Available data –
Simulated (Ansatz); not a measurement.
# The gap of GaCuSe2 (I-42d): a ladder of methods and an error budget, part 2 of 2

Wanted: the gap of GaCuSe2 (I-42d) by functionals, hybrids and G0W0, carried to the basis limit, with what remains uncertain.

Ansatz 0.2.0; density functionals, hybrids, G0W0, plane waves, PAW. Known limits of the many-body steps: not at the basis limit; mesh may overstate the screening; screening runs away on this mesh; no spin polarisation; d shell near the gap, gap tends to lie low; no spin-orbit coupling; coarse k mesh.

Action item – Keeping each line intact, set down the entire listing once more.

Written response –
Simulated (Ansatz); not a measurement.
# The gap of GaCuSe2 (I-42d): a ladder of methods and an error budget, part 2 of 2

Wanted: the gap of GaCuSe2 (I-42d) by functionals, hybrids and G0W0, carried to the basis limit, with what remains uncertain.

Ansatz 0.2.0; density functionals, hybrids, G0W0, plane waves, PAW. Known limits of the many-body steps: not at the basis limit; mesh may overstate the screening; screening runs away on this mesh; no spin polarisation; d shell near the gap, gap tends to lie low; no spin-orbit coupling; coarse k mesh.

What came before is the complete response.